## Source data
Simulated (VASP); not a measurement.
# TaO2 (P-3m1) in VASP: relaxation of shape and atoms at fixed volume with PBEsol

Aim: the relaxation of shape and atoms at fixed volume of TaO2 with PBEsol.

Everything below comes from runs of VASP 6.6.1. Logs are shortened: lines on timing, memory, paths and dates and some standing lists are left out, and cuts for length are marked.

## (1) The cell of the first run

## Activity
Each line above is to be repeated exactly.

## Exercise solution
Simulated (VASP); not a measurement.
# TaO2 (P-3m1) in VASP: relaxation of shape and atoms at fixed volume with PBEsol

Aim: the relaxation of shape and atoms at fixed volume of TaO2 with PBEsol.

Everything below comes from runs of VASP 6.6.1. Logs are shortened: lines on timing, memory, paths and dates and some standing lists are left out, and cuts for length are marked.

## (1) The cell of the first run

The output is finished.